*ACTIVITY*. Give back exactly the lines of the material below that start at the line containing "## ScCo: hydrostatic pressure series" and end at the line containing "Cell and atoms", and no others.

───── ENTRIES SHOWN ─────

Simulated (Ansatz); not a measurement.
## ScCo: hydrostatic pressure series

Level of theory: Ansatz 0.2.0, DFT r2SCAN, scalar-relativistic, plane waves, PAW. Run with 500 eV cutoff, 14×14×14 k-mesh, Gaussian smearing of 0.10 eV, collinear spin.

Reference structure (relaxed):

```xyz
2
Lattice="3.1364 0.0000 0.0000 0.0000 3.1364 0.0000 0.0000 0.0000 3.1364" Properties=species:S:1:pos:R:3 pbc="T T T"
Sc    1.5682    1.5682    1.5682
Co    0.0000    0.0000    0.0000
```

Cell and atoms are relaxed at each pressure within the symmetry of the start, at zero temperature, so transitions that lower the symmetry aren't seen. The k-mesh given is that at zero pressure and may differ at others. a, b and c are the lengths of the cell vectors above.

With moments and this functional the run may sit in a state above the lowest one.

─────

*RESPONSE AREA*.
## ScCo: hydrostatic pressure series

Level of theory: Ansatz 0.2.0, DFT r2SCAN, scalar-relativistic, plane waves, PAW. Run with 500 eV cutoff, 14×14×14 k-mesh, Gaussian smearing of 0.10 eV, collinear spin.

Reference structure (relaxed):

```xyz
2
Lattice="3.1364 0.0000 0.0000 0.0000 3.1364 0.0000 0.0000 0.0000 3.1364" Properties=species:S:1:pos:R:3 pbc="T T T"
Sc    1.5682    1.5682    1.5682
Co    0.0000    0.0000    0.0000
```

Cell and atoms are relaxed at each pressure within the symmetry of the start, at zero temperature, so transitions that lower the symmetry aren't seen. The k-mesh given is that at zero pressure and may differ at others. a, b and c are the lengths of the cell vectors above.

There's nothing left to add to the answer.